**Supplied information:**
....................
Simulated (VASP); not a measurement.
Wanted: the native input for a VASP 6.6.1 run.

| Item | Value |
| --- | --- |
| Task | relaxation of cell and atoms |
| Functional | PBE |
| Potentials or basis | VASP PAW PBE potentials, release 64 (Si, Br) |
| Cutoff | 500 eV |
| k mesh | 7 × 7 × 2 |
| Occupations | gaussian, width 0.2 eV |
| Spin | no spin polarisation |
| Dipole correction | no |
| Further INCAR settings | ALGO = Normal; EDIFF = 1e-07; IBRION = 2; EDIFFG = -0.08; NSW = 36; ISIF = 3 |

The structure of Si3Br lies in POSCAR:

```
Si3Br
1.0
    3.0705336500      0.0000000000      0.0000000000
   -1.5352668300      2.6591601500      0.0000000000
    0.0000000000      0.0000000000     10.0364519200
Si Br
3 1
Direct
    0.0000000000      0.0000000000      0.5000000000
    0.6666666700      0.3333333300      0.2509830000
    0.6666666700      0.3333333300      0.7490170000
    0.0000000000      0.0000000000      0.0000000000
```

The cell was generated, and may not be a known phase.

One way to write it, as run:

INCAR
....................

**Brief:** The full listing above is to be given again exactly.

**Written reply:**
Simulated (VASP); not a measurement.
Wanted: the native input for a VASP 6.6.1 run.

| Item | Value |
| --- | --- |
| Task | relaxation of cell and atoms |
| Functional | PBE |
| Potentials or basis | VASP PAW PBE potentials, release 64 (Si, Br) |
| Cutoff | 500 eV |
| k mesh | 7 × 7 × 2 |
| Occupations | gaussian, width 0.2 eV |
| Spin | no spin polarisation |
| Dipole correction | no |
| Further INCAR settings | ALGO = Normal; EDIFF = 1e-07; IBRION = 2; EDIFFG = -0.08; NSW = 36; ISIF = 3 |

The structure of Si3Br lies in POSCAR:

```
Si3Br
1.0
    3.0705336500      0.0000000000      0.0000000000
   -1.5352668300      2.6591601500      0.0000000000
    0.0000000000      0.0000000000     10.0364519200
Si Br
3 1
Direct
    0.0000000000      0.0000000000      0.5000000000
    0.6666666700      0.3333333300      0.2509830000
    0.6666666700      0.3333333300      0.7490170000
    0.0000000000      0.0000000000      0.0000000000
```

The cell was generated, and may not be a known phase.

One way to write it, as run:

INCAR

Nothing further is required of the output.